_Brief_
Set out the records again, keeping every word as it is.

_Material provided_
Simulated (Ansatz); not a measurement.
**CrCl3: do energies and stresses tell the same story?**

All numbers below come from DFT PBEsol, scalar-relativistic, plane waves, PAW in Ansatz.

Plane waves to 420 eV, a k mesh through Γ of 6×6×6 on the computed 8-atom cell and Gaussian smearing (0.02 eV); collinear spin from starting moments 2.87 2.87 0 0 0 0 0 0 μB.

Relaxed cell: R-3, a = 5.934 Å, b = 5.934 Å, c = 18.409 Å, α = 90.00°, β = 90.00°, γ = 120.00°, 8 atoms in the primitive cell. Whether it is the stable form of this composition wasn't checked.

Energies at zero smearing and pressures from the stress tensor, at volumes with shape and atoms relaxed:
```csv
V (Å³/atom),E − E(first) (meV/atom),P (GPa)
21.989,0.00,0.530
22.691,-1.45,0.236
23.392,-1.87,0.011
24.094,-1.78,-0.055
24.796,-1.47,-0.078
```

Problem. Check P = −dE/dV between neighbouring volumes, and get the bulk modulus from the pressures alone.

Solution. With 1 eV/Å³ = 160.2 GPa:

_Written response_
Simulated (Ansatz); not a measurement.
**CrCl3: do energies and stresses tell the same story?**

All numbers below come from DFT PBEsol, scalar-relativistic, plane waves, PAW in Ansatz.

Plane waves to 420 eV, a k mesh through Γ of 6×6×6 on the computed 8-atom cell and Gaussian smearing (0.02 eV); collinear spin from starting moments 2.87 2.87 0 0 0 0 0 0 μB.

Relaxed cell: R-3, a = 5.934 Å, b = 5.934 Å, c = 18.409 Å, α = 90.00°, β = 90.00°, γ = 120.00°, 8 atoms in the primitive cell. Whether it is the stable form of this composition wasn't checked.

Energies at zero smearing and pressures from the stress tensor, at volumes with shape and atoms relaxed:
```csv
V (Å³/atom),E − E(first) (meV/atom),P (GPa)
21.989,0.00,0.530
22.691,-1.45,0.236
23.392,-1.87,0.011
24.094,-1.78,-0.055
24.796,-1.47,-0.078
```

Problem. Check P = −dE/dV between neighbouring volumes, and get the bulk modulus from the pressures alone.

Solution. With 1 eV/Å³ = 160.2 GPa:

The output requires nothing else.